Exercise data Start Marker

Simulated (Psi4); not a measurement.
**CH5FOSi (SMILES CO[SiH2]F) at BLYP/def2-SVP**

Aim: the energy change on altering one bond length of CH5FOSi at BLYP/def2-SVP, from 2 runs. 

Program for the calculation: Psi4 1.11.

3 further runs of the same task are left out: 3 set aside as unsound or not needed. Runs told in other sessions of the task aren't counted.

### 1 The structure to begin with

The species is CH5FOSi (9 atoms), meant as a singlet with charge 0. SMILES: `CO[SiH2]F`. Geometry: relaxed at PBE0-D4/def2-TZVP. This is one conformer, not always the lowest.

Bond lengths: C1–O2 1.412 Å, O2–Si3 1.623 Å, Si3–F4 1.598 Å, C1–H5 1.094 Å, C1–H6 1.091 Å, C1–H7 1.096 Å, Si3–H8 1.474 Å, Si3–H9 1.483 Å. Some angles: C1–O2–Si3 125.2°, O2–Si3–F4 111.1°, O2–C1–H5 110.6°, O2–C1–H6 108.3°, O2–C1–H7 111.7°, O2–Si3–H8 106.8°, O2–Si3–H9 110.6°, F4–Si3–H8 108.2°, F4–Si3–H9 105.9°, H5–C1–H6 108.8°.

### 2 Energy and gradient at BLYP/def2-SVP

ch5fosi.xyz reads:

Exercise data End Marker

### Assignment
When answering, write out each of the lines above exactly as given.

### Answer area
Simulated (Psi4); not a measurement.
**CH5FOSi (SMILES CO[SiH2]F) at BLYP/def2-SVP**

Aim: the energy change on altering one bond length of CH5FOSi at BLYP/def2-SVP, from 2 runs. 

Program for the calculation: Psi4 1.11.

3 further runs of the same task are left out: 3 set aside as unsound or not needed. Runs told in other sessions of the task aren't counted.

### 1 The structure to begin with

The species is CH5FOSi (9 atoms), meant as a singlet with charge 0. SMILES: `CO[SiH2]F`. Geometry: relaxed at PBE0-D4/def2-TZVP. This is one conformer, not always the lowest.

Bond lengths: C1–O2 1.412 Å, O2–Si3 1.623 Å, Si3–F4 1.598 Å, C1–H5 1.094 Å, C1–H6 1.091 Å, C1–H7 1.096 Å, Si3–H8 1.474 Å, Si3–H9 1.483 Å. Some angles: C1–O2–Si3 125.2°, O2–Si3–F4 111.1°, O2–C1–H5 110.6°, O2–C1–H6 108.3°, O2–C1–H7 111.7°, O2–Si3–H8 106.8°, O2–Si3–H9 110.6°, F4–Si3–H8 108.2°, F4–Si3–H9 105.9°, H5–C1–H6 108.8°.

### 2 Energy and gradient at BLYP/def2-SVP

ch5fosi.xyz reads:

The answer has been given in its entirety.